### DATA UNDER STUDY

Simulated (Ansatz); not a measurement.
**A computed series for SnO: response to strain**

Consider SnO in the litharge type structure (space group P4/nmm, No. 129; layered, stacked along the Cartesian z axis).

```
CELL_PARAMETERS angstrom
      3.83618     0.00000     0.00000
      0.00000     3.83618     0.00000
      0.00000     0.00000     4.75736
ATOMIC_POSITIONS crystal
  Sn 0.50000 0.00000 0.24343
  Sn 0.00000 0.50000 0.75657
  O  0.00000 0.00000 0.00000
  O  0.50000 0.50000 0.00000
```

######

ASSIGNED TASK
Retype the entire listing without altering anything.

PROBLEM SOLUTION
Simulated (Ansatz); not a measurement.
**A computed series for SnO: response to strain**

Consider SnO in the litharge type structure (space group P4/nmm, No. 129; layered, stacked along the Cartesian z axis).

```
CELL_PARAMETERS angstrom
      3.83618     0.00000     0.00000
      0.00000     3.83618     0.00000
      0.00000     0.00000     4.75736
ATOMIC_POSITIONS crystal
  Sn 0.50000 0.00000 0.24343
  Sn 0.00000 0.50000 0.75657
  O  0.00000 0.00000 0.00000
  O  0.50000 0.50000 0.00000
```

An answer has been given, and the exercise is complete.